Work request - From the first line of the data below, copy each line up to the one containing "The COD entry's", and include that line too.

(Dataset records Opens)

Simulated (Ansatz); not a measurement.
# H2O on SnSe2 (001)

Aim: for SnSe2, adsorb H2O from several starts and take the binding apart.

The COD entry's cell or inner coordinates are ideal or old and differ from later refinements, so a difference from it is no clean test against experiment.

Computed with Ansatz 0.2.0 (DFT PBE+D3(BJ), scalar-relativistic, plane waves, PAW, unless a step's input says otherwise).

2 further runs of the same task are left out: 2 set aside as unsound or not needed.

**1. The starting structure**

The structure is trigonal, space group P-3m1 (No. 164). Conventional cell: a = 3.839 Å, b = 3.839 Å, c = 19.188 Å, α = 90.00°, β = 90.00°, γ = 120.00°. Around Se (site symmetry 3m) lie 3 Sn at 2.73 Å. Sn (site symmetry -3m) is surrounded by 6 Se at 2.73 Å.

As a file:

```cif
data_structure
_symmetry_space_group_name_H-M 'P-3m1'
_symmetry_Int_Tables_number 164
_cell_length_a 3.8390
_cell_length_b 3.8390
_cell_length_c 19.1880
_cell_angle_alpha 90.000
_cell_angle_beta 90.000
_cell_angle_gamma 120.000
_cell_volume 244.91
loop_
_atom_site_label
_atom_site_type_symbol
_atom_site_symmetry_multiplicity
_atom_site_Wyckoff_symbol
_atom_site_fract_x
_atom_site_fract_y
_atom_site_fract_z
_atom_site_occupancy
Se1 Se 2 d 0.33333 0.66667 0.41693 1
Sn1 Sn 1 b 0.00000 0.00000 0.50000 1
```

(Dataset records Closes)

Response -
Simulated (Ansatz); not a measurement.
# H2O on SnSe2 (001)

Aim: for SnSe2, adsorb H2O from several starts and take the binding apart.

The COD entry's cell or inner coordinates are ideal or old and differ from later refinements, so a difference from it is no clean test against experiment.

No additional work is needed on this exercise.